BRIEF: Go through the listing below from its first line and repeat each line exactly, ending at the line containing "the largest force." and including it.

*** Opening DATA SECTION ***

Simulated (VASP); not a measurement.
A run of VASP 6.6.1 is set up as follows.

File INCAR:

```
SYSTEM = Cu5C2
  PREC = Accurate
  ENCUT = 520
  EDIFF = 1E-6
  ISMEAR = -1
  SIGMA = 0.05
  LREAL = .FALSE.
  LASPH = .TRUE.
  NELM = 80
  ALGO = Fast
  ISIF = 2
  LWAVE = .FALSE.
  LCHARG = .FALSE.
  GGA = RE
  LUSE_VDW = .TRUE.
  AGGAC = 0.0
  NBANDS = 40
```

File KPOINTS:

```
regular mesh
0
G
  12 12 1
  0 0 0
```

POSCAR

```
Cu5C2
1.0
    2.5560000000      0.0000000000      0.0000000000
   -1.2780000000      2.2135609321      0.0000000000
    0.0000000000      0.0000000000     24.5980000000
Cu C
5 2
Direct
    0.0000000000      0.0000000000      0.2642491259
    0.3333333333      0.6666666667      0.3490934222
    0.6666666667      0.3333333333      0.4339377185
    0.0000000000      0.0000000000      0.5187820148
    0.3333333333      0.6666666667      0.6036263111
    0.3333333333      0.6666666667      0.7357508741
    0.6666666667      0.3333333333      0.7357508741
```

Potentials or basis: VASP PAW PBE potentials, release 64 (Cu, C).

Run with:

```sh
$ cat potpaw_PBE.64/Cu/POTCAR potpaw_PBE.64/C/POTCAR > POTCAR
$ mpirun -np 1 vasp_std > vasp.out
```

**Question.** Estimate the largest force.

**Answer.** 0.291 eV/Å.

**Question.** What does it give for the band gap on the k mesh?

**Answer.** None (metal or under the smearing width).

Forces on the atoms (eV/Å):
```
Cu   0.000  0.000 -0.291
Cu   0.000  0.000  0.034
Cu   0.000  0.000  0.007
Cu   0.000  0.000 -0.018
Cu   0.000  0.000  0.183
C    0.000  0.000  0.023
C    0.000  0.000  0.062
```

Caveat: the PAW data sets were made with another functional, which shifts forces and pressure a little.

*** Closing DATA SECTION ***

TASK RESPONSE:
Simulated (VASP); not a measurement.
A run of VASP 6.6.1 is set up as follows.

File INCAR:

```
SYSTEM = Cu5C2
  PREC = Accurate
  ENCUT = 520
  EDIFF = 1E-6
  ISMEAR = -1
  SIGMA = 0.05
  LREAL = .FALSE.
  LASPH = .TRUE.
  NELM = 80
  ALGO = Fast
  ISIF = 2
  LWAVE = .FALSE.
  LCHARG = .FALSE.
  GGA = RE
  LUSE_VDW = .TRUE.
  AGGAC = 0.0
  NBANDS = 40
```

File KPOINTS:

```
regular mesh
0
G
  12 12 1
  0 0 0
```

POSCAR

```
Cu5C2
1.0
    2.5560000000      0.0000000000      0.0000000000
   -1.2780000000      2.2135609321      0.0000000000
    0.0000000000      0.0000000000     24.5980000000
Cu C
5 2
Direct
    0.0000000000      0.0000000000      0.2642491259
    0.3333333333      0.6666666667      0.3490934222
    0.6666666667      0.3333333333      0.4339377185
    0.0000000000      0.0000000000      0.5187820148
    0.3333333333      0.6666666667      0.6036263111
    0.3333333333      0.6666666667      0.7357508741
    0.6666666667      0.3333333333      0.7357508741
```

Potentials or basis: VASP PAW PBE potentials, release 64 (Cu, C).

Run with:

```sh
$ cat potpaw_PBE.64/Cu/POTCAR potpaw_PBE.64/C/POTCAR > POTCAR
$ mpirun -np 1 vasp_std > vasp.out
```

**Question.** Estimate the largest force.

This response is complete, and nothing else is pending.